┏━━

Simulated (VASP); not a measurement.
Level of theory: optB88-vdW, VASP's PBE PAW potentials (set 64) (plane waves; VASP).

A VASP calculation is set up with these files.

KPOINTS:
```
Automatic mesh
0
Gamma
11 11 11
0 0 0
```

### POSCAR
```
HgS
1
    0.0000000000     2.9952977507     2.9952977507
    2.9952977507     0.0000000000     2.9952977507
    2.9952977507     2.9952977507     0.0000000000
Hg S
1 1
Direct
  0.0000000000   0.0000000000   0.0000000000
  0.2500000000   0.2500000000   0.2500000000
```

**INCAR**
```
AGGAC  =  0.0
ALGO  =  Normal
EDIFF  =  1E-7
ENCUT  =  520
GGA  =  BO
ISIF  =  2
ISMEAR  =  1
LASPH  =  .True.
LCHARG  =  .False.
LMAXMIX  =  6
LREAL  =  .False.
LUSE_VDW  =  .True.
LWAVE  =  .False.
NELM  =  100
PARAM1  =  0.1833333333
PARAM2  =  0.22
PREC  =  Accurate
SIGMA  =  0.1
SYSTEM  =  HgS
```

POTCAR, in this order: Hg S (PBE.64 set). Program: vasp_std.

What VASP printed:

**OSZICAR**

┗━━

▶ [Assignment]
Print all of the entries again, exactly as written.

▶ [Task result]
Simulated (VASP); not a measurement.
Level of theory: optB88-vdW, VASP's PBE PAW potentials (set 64) (plane waves; VASP).

A VASP calculation is set up with these files.

KPOINTS:
```
Automatic mesh
0
Gamma
11 11 11
0 0 0
```

### POSCAR
```
HgS
1
    0.0000000000     2.9952977507     2.9952977507
    2.9952977507     0.0000000000     2.9952977507
    2.9952977507     2.9952977507     0.0000000000
Hg S
1 1
Direct
  0.0000000000   0.0000000000   0.0000000000
  0.2500000000   0.2500000000   0.2500000000
```

**INCAR**
```
AGGAC  =  0.0
ALGO  =  Normal
EDIFF  =  1E-7
ENCUT  =  520
GGA  =  BO
ISIF  =  2
ISMEAR  =  1
LASPH  =  .True.
LCHARG  =  .False.
LMAXMIX  =  6
LREAL  =  .False.
LUSE_VDW  =  .True.
LWAVE  =  .False.
NELM  =  100
PARAM1  =  0.1833333333
PARAM2  =  0.22
PREC  =  Accurate
SIGMA  =  0.1
SYSTEM  =  HgS
```

POTCAR, in this order: Hg S (PBE.64 set). Program: vasp_std.

What VASP printed:

**OSZICAR**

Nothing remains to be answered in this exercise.